• [Material shown]:
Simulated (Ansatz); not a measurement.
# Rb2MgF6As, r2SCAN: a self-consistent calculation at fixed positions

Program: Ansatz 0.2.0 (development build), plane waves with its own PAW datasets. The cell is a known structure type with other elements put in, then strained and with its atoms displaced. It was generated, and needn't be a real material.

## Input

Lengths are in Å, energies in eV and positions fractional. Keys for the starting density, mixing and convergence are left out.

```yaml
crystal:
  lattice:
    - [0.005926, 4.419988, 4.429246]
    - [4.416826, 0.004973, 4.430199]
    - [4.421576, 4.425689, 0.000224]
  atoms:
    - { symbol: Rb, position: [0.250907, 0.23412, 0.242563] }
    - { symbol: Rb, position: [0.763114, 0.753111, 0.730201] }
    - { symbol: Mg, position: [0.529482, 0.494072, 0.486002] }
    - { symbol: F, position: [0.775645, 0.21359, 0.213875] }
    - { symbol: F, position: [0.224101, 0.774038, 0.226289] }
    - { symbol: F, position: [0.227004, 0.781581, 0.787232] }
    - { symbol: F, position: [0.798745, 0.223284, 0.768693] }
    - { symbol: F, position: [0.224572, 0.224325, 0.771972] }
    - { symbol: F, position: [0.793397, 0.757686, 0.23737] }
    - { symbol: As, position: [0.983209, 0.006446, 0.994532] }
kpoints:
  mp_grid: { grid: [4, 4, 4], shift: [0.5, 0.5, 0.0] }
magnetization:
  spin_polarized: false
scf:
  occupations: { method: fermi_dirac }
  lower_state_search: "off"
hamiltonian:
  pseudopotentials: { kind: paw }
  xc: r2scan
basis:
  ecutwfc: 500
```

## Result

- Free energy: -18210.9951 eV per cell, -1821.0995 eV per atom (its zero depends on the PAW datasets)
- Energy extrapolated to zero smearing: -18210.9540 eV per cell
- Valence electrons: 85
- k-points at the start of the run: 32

• [Work task]: Restate the material word for word, but only from its first line through the line containing "# Rb2MgF6As, r2SCAN: a".

• [Your response]:
Simulated (Ansatz); not a measurement.
# Rb2MgF6As, r2SCAN: a self-consistent calculation at fixed positions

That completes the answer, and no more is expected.